__WORK ORDER__
Will you give the material below again, every line exactly as it is?

--------
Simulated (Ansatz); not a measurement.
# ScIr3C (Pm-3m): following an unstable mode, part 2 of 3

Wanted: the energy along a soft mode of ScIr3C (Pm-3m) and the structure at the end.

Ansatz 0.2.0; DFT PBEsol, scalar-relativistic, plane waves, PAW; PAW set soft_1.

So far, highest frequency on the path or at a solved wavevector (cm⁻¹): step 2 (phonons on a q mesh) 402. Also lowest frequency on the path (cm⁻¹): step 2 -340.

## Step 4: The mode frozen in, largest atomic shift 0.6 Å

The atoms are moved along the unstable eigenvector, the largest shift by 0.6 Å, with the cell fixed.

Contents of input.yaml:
--------

__WRITTEN ANSWER__
Simulated (Ansatz); not a measurement.
# ScIr3C (Pm-3m): following an unstable mode, part 2 of 3

Wanted: the energy along a soft mode of ScIr3C (Pm-3m) and the structure at the end.

Ansatz 0.2.0; DFT PBEsol, scalar-relativistic, plane waves, PAW; PAW set soft_1.

So far, highest frequency on the path or at a solved wavevector (cm⁻¹): step 2 (phonons on a q mesh) 402. Also lowest frequency on the path (cm⁻¹): step 2 -340.

## Step 4: The mode frozen in, largest atomic shift 0.6 Å

The atoms are moved along the unstable eigenvector, the largest shift by 0.6 Å, with the cell fixed.

Contents of input.yaml:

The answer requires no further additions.